→ MATERIAL SHOWN
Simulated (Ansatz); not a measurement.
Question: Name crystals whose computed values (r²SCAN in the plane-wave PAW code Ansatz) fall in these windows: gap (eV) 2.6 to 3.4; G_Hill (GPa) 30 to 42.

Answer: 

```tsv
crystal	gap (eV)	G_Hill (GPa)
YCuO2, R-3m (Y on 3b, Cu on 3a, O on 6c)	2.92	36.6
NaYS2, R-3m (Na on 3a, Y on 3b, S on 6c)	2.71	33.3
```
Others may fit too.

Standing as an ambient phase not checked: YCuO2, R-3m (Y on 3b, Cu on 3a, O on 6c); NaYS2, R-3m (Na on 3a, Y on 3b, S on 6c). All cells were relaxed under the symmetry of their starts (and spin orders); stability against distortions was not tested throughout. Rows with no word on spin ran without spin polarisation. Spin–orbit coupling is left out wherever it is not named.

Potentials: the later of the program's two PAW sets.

→ WORK TASK
For the listing above, print only the lines starting at the line containing "Question: Name crystals" and ending at the line containing "Standing as an", exactly, both included.

→ TASK RESPONSE
Question: Name crystals whose computed values (r²SCAN in the plane-wave PAW code Ansatz) fall in these windows: gap (eV) 2.6 to 3.4; G_Hill (GPa) 30 to 42.

Answer: 

```tsv
crystal	gap (eV)	G_Hill (GPa)
YCuO2, R-3m (Y on 3b, Cu on 3a, O on 6c)	2.92	36.6
NaYS2, R-3m (Na on 3a, Y on 3b, S on 6c)	2.71	33.3
```
Others may fit too.

Standing as an ambient phase not checked: YCuO2, R-3m (Y on 3b, Cu on 3a, O on 6c); NaYS2, R-3m (Na on 3a, Y on 3b, S on 6c). All cells were relaxed under the symmetry of their starts (and spin orders); stability against distortions was not tested throughout. Rows with no word on spin ran without spin polarisation. Spin–orbit coupling is left out wherever it is not named.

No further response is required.